__ENTRIES SHOWN__
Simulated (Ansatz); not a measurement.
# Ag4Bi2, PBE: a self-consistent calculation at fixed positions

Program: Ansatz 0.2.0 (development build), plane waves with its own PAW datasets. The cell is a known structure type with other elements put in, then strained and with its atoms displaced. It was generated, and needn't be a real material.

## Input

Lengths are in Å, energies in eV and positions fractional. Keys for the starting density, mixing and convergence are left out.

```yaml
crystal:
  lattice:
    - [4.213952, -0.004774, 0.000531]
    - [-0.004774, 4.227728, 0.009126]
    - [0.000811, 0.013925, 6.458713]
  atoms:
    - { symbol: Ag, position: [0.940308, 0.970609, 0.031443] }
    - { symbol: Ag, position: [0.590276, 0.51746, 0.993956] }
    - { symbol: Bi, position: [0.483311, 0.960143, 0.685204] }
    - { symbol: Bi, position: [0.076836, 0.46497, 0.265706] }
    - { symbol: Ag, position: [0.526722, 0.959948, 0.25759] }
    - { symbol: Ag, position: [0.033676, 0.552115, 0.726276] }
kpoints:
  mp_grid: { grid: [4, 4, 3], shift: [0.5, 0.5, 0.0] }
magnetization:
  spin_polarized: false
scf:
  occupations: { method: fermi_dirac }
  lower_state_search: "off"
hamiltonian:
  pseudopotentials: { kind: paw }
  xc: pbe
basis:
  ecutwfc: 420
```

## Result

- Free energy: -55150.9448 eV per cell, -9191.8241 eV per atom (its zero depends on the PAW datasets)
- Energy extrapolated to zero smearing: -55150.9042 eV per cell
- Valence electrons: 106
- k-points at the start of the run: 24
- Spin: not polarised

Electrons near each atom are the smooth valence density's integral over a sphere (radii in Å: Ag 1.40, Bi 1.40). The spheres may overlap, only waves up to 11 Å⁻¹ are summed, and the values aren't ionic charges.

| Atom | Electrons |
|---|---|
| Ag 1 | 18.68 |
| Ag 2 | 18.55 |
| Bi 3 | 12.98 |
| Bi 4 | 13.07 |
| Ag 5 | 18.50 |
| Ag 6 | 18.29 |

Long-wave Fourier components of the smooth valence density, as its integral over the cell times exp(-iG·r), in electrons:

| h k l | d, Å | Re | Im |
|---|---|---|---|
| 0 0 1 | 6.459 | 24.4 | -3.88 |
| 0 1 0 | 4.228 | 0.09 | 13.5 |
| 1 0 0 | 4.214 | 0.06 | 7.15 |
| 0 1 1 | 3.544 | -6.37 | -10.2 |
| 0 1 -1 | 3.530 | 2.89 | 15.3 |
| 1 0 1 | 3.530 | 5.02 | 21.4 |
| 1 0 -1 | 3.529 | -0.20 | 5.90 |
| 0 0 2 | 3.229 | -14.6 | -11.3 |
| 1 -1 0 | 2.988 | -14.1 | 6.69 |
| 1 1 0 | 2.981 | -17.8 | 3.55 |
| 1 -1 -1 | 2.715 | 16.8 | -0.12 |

__ACTION ITEM__
The first line of the entries above and every line after it, up to and including the line with "# Ag4Bi2, PBE: a", should be set down exactly.

__EXERCISE RESPONSE__
Simulated (Ansatz); not a measurement.
# Ag4Bi2, PBE: a self-consistent calculation at fixed positions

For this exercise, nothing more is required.